- - -

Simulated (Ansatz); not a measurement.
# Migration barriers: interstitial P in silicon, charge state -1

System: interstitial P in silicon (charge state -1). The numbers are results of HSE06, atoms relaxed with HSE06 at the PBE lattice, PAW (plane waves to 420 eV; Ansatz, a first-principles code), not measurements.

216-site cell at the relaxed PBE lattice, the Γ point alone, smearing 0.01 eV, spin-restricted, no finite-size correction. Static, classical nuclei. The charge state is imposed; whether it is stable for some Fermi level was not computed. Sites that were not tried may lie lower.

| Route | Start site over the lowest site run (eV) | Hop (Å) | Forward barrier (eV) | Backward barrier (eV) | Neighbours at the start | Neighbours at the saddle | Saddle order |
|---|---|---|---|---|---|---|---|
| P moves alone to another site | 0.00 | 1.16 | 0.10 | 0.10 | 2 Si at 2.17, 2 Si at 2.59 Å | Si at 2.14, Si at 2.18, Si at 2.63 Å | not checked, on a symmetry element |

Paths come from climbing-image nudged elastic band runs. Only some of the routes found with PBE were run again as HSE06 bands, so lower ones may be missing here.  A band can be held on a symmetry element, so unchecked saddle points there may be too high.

- - -

**Work task**
Quote, with nothing altered, all lines from the start of the entries to the line that carries "symmetry element |", inclusive.

**Written reply**
Simulated (Ansatz); not a measurement.
# Migration barriers: interstitial P in silicon, charge state -1

System: interstitial P in silicon (charge state -1). The numbers are results of HSE06, atoms relaxed with HSE06 at the PBE lattice, PAW (plane waves to 420 eV; Ansatz, a first-principles code), not measurements.

216-site cell at the relaxed PBE lattice, the Γ point alone, smearing 0.01 eV, spin-restricted, no finite-size correction. Static, classical nuclei. The charge state is imposed; whether it is stable for some Fermi level was not computed. Sites that were not tried may lie lower.

| Route | Start site over the lowest site run (eV) | Hop (Å) | Forward barrier (eV) | Backward barrier (eV) | Neighbours at the start | Neighbours at the saddle | Saddle order |
|---|---|---|---|---|---|---|---|
| P moves alone to another site | 0.00 | 1.16 | 0.10 | 0.10 | 2 Si at 2.17, 2 Si at 2.59 Å | Si at 2.14, Si at 2.18, Si at 2.63 Å | not checked, on a symmetry element |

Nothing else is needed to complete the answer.